- Assigned task: Could you repeat the whole listing below exactly as it stands?

- Supplied information:
________________________________________
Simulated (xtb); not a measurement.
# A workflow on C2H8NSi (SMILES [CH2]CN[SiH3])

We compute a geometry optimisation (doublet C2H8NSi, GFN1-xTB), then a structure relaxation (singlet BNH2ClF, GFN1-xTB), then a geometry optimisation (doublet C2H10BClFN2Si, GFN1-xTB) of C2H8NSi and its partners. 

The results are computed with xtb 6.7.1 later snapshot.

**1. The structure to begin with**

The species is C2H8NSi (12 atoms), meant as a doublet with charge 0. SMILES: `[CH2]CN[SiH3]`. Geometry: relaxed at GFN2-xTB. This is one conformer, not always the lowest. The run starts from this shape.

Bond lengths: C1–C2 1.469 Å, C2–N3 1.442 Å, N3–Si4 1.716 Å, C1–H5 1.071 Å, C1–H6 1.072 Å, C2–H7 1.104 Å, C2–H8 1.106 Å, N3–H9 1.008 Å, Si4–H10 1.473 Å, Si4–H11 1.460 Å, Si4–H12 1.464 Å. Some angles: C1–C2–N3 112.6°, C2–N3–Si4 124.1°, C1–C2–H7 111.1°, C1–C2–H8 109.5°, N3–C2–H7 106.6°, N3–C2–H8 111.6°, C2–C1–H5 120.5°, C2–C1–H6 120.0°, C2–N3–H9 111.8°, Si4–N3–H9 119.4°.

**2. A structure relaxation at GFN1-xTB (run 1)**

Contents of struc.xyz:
________________________________________

- Task output:
Simulated (xtb); not a measurement.
# A workflow on C2H8NSi (SMILES [CH2]CN[SiH3])

We compute a geometry optimisation (doublet C2H8NSi, GFN1-xTB), then a structure relaxation (singlet BNH2ClF, GFN1-xTB), then a geometry optimisation (doublet C2H10BClFN2Si, GFN1-xTB) of C2H8NSi and its partners. 

The results are computed with xtb 6.7.1 later snapshot.

**1. The structure to begin with**

The species is C2H8NSi (12 atoms), meant as a doublet with charge 0. SMILES: `[CH2]CN[SiH3]`. Geometry: relaxed at GFN2-xTB. This is one conformer, not always the lowest. The run starts from this shape.

Bond lengths: C1–C2 1.469 Å, C2–N3 1.442 Å, N3–Si4 1.716 Å, C1–H5 1.071 Å, C1–H6 1.072 Å, C2–H7 1.104 Å, C2–H8 1.106 Å, N3–H9 1.008 Å, Si4–H10 1.473 Å, Si4–H11 1.460 Å, Si4–H12 1.464 Å. Some angles: C1–C2–N3 112.6°, C2–N3–Si4 124.1°, C1–C2–H7 111.1°, C1–C2–H8 109.5°, N3–C2–H7 106.6°, N3–C2–H8 111.6°, C2–C1–H5 120.5°, C2–C1–H6 120.0°, C2–N3–H9 111.8°, Si4–N3–H9 119.4°.

**2. A structure relaxation at GFN1-xTB (run 1)**

Contents of struc.xyz:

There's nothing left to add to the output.